Supplied data
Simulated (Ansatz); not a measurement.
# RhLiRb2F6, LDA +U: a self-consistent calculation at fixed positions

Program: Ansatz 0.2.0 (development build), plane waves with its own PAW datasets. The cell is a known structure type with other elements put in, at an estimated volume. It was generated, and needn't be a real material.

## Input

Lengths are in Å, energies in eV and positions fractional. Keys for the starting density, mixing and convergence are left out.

Work task
Print only the lines from the top of the data above down to the line holding "# RhLiRb2F6, LDA", inclusive.

Written reply
Simulated (Ansatz); not a measurement.
# RhLiRb2F6, LDA +U: a self-consistent calculation at fixed positions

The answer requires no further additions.